Source data =
-*-

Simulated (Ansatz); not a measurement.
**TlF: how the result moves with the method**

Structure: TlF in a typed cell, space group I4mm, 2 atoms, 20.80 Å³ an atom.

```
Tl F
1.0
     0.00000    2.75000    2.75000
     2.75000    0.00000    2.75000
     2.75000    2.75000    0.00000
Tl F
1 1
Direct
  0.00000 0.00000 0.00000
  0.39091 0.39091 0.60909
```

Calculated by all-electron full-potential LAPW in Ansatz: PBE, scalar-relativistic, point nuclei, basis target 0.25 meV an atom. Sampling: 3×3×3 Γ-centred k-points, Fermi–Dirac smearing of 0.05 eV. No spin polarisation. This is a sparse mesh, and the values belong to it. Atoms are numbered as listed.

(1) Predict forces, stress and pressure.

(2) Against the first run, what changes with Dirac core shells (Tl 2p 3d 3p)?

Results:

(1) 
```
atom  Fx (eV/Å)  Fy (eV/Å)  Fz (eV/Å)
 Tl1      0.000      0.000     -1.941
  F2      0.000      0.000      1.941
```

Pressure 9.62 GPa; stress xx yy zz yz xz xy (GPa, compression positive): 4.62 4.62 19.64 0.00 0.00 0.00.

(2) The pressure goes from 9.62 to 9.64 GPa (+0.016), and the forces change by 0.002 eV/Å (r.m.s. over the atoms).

-*-

Required action =
Would you retype the lines above from the one with "Calculated by all-electron" down to the one with "Pressure 9.62 GPa;", word for word, both ends included and no other lines?

Written reply =
Calculated by all-electron full-potential LAPW in Ansatz: PBE, scalar-relativistic, point nuclei, basis target 0.25 meV an atom. Sampling: 3×3×3 Γ-centred k-points, Fermi–Dirac smearing of 0.05 eV. No spin polarisation. This is a sparse mesh, and the values belong to it. Atoms are numbered as listed.

(1) Predict forces, stress and pressure.

(2) Against the first run, what changes with Dirac core shells (Tl 2p 3d 3p)?

Results:

(1) 
```
atom  Fx (eV/Å)  Fy (eV/Å)  Fz (eV/Å)
 Tl1      0.000      0.000     -1.941
  F2      0.000      0.000      1.941
```

Pressure 9.62 GPa; stress xx yy zz yz xz xy (GPa, compression positive): 4.62 4.62 19.64 0.00 0.00 0.00.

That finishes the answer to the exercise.